* [BRIEF]: Using the listing below, copy exactly the lines from the one containing "Problem. How do" to the one containing "0.12 | 33.73 |", both lines included, and no others.

* [RAW DATA]:
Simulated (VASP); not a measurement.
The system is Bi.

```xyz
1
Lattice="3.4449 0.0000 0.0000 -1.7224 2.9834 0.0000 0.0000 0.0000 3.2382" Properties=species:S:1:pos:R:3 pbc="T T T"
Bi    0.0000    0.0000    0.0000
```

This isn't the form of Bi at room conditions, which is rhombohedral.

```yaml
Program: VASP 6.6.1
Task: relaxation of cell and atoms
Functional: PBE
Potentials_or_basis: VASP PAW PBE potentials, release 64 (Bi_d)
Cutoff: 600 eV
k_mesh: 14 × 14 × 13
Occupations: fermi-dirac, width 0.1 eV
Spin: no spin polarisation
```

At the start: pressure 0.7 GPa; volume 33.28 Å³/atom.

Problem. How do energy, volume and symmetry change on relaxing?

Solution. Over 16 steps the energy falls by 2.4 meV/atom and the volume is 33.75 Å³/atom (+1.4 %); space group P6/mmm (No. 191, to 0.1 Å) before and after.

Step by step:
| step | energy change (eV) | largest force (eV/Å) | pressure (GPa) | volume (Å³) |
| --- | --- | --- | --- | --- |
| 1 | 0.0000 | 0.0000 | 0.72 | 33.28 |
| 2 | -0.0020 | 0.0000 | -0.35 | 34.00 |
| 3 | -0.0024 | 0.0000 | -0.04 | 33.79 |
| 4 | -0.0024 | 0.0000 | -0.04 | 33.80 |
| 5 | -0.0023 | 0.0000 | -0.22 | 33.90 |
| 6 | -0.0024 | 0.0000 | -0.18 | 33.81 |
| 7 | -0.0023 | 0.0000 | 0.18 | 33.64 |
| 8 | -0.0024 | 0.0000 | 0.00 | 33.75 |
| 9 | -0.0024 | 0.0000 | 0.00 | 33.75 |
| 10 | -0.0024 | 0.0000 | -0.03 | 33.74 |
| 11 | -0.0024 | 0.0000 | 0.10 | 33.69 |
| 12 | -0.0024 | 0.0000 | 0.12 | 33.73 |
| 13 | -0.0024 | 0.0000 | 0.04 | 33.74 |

* [ANSWER AREA]:
Problem. How do energy, volume and symmetry change on relaxing?

Solution. Over 16 steps the energy falls by 2.4 meV/atom and the volume is 33.75 Å³/atom (+1.4 %); space group P6/mmm (No. 191, to 0.1 Å) before and after.

Step by step:
| step | energy change (eV) | largest force (eV/Å) | pressure (GPa) | volume (Å³) |
| --- | --- | --- | --- | --- |
| 1 | 0.0000 | 0.0000 | 0.72 | 33.28 |
| 2 | -0.0020 | 0.0000 | -0.35 | 34.00 |
| 3 | -0.0024 | 0.0000 | -0.04 | 33.79 |
| 4 | -0.0024 | 0.0000 | -0.04 | 33.80 |
| 5 | -0.0023 | 0.0000 | -0.22 | 33.90 |
| 6 | -0.0024 | 0.0000 | -0.18 | 33.81 |
| 7 | -0.0023 | 0.0000 | 0.18 | 33.64 |
| 8 | -0.0024 | 0.0000 | 0.00 | 33.75 |
| 9 | -0.0024 | 0.0000 | 0.00 | 33.75 |
| 10 | -0.0024 | 0.0000 | -0.03 | 33.74 |
| 11 | -0.0024 | 0.0000 | 0.10 | 33.69 |
| 12 | -0.0024 | 0.0000 | 0.12 | 33.73 |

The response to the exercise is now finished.